REQUIRED ACTION
Your task is to repeat exactly the lines below between the line holding "Method: Ansatz 0.2.0, DFT" and the line holding "Q: What was changed?", inclusive, and only those.

PROVIDED INFORMATION
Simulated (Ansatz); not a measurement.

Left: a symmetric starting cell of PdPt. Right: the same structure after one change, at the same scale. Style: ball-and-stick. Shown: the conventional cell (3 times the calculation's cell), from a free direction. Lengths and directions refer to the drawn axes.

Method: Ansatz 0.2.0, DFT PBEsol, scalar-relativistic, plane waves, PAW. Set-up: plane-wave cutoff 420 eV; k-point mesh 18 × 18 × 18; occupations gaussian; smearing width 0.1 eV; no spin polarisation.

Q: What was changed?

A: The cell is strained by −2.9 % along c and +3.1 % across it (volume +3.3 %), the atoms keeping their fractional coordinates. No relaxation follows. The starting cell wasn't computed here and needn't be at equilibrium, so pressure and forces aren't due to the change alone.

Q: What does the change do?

WORKED SOLUTION
Method: Ansatz 0.2.0, DFT PBEsol, scalar-relativistic, plane waves, PAW. Set-up: plane-wave cutoff 420 eV; k-point mesh 18 × 18 × 18; occupations gaussian; smearing width 0.1 eV; no spin polarisation.

Q: What was changed?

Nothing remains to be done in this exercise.